- WORK ITEM
Reproduce the data exactly. Omit no record.

- - - - - - -

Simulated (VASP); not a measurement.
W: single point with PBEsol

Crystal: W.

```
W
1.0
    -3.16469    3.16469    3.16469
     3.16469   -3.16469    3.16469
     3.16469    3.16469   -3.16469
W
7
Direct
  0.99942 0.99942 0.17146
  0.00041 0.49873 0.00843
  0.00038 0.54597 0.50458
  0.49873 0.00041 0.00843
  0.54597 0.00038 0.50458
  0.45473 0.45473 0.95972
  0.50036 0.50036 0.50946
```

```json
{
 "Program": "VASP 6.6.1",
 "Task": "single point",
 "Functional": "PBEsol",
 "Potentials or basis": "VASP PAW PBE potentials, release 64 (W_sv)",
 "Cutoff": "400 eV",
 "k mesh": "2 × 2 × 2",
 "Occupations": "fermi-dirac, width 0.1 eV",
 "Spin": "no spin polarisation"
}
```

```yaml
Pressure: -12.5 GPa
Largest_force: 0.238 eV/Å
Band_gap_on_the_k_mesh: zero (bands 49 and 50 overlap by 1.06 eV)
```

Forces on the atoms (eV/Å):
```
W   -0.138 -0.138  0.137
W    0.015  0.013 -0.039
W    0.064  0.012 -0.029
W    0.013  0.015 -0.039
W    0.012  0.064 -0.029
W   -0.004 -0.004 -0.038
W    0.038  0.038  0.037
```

- - - - - - -

- EXERCISE RESPONSE
Simulated (VASP); not a measurement.
W: single point with PBEsol

Crystal: W.

```
W
1.0
    -3.16469    3.16469    3.16469
     3.16469   -3.16469    3.16469
     3.16469    3.16469   -3.16469
W
7
Direct
  0.99942 0.99942 0.17146
  0.00041 0.49873 0.00843
  0.00038 0.54597 0.50458
  0.49873 0.00041 0.00843
  0.54597 0.00038 0.50458
  0.45473 0.45473 0.95972
  0.50036 0.50036 0.50946
```

```json
{
 "Program": "VASP 6.6.1",
 "Task": "single point",
 "Functional": "PBEsol",
 "Potentials or basis": "VASP PAW PBE potentials, release 64 (W_sv)",
 "Cutoff": "400 eV",
 "k mesh": "2 × 2 × 2",
 "Occupations": "fermi-dirac, width 0.1 eV",
 "Spin": "no spin polarisation"
}
```

```yaml
Pressure: -12.5 GPa
Largest_force: 0.238 eV/Å
Band_gap_on_the_k_mesh: zero (bands 49 and 50 overlap by 1.06 eV)
```

Forces on the atoms (eV/Å):
```
W   -0.138 -0.138  0.137
W    0.015  0.013 -0.039
W    0.064  0.012 -0.029
W    0.013  0.015 -0.039
W    0.012  0.064 -0.029
W   -0.004 -0.004 -0.038
W    0.038  0.038  0.037
```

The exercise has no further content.